╔══
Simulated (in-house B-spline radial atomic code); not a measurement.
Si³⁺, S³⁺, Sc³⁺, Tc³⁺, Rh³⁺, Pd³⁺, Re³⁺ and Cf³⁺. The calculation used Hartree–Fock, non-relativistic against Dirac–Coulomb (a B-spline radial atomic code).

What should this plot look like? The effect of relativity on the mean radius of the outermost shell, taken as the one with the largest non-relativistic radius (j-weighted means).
╚══

### Work task
Set the whole listing down, word for word.

### Response area
Simulated (in-house B-spline radial atomic code); not a measurement.
Si³⁺, S³⁺, Sc³⁺, Tc³⁺, Rh³⁺, Pd³⁺, Re³⁺ and Cf³⁺. The calculation used Hartree–Fock, non-relativistic against Dirac–Coulomb (a B-spline radial atomic code).

What should this plot look like? The effect of relativity on the mean radius of the outermost shell, taken as the one with the largest non-relativistic radius (j-weighted means).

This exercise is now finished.